(Extracted entries)

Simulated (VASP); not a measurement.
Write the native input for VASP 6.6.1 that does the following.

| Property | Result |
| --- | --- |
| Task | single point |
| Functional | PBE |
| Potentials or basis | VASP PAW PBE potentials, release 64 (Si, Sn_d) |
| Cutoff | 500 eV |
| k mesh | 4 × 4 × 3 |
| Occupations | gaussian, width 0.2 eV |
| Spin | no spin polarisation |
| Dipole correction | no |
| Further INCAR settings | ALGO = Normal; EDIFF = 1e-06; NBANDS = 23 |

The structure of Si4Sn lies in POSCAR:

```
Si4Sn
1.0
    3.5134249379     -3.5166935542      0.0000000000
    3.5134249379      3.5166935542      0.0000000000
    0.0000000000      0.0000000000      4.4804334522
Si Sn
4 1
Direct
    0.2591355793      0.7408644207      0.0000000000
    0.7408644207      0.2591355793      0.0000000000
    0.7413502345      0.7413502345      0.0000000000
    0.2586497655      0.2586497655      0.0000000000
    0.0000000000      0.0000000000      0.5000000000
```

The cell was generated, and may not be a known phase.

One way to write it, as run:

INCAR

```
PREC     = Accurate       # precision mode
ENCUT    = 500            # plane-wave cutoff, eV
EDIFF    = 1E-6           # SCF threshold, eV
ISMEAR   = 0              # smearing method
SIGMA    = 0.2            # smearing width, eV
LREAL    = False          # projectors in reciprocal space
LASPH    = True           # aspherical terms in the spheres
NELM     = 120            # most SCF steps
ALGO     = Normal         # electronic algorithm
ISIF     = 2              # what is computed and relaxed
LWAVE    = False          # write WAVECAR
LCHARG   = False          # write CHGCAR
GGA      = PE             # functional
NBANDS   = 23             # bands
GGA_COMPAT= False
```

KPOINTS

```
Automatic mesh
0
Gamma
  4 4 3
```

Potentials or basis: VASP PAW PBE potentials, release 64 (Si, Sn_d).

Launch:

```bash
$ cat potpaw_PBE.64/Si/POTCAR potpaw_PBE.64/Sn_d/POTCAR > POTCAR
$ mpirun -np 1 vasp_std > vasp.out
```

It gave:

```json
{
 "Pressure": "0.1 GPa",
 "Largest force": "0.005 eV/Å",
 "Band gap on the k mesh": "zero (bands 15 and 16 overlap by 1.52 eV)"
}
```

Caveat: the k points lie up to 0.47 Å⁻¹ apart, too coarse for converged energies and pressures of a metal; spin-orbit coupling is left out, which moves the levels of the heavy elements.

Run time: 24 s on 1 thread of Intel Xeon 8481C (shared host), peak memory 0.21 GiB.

(End Extracted entries)

At the first line of the material above, start reproducing each line exactly, and end with the line that holds "correction | no |", adding nothing.

Simulated (VASP); not a measurement.
Write the native input for VASP 6.6.1 that does the following.

| Property | Result |
| --- | --- |
| Task | single point |
| Functional | PBE |
| Potentials or basis | VASP PAW PBE potentials, release 64 (Si, Sn_d) |
| Cutoff | 500 eV |
| k mesh | 4 × 4 × 3 |
| Occupations | gaussian, width 0.2 eV |
| Spin | no spin polarisation |
| Dipole correction | no |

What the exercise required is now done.